-- Extracted material follows --

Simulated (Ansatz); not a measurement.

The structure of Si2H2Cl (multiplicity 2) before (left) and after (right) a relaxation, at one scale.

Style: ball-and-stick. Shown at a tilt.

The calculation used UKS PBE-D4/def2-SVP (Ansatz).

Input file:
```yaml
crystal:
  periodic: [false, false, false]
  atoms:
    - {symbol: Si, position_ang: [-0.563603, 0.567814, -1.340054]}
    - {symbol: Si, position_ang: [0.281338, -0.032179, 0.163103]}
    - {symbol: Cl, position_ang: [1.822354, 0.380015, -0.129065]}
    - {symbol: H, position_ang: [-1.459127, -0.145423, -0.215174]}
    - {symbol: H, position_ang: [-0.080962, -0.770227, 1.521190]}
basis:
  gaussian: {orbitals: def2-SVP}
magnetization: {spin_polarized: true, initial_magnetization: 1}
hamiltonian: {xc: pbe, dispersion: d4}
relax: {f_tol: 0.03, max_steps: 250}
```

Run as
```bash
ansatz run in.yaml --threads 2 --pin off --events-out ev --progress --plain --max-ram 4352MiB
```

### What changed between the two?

-- Extracted material concluded --

Task item: Write out the complete listing above, exactly as it reads.

Reply:
Simulated (Ansatz); not a measurement.

The structure of Si2H2Cl (multiplicity 2) before (left) and after (right) a relaxation, at one scale.

Style: ball-and-stick. Shown at a tilt.

The calculation used UKS PBE-D4/def2-SVP (Ansatz).

Input file:
```yaml
crystal:
  periodic: [false, false, false]
  atoms:
    - {symbol: Si, position_ang: [-0.563603, 0.567814, -1.340054]}
    - {symbol: Si, position_ang: [0.281338, -0.032179, 0.163103]}
    - {symbol: Cl, position_ang: [1.822354, 0.380015, -0.129065]}
    - {symbol: H, position_ang: [-1.459127, -0.145423, -0.215174]}
    - {symbol: H, position_ang: [-0.080962, -0.770227, 1.521190]}
basis:
  gaussian: {orbitals: def2-SVP}
magnetization: {spin_polarized: true, initial_magnetization: 1}
hamiltonian: {xc: pbe, dispersion: d4}
relax: {f_tol: 0.03, max_steps: 250}
```

Run as
```bash
ansatz run in.yaml --threads 2 --pin off --events-out ev --progress --plain --max-ram 4352MiB
```

### What changed between the two?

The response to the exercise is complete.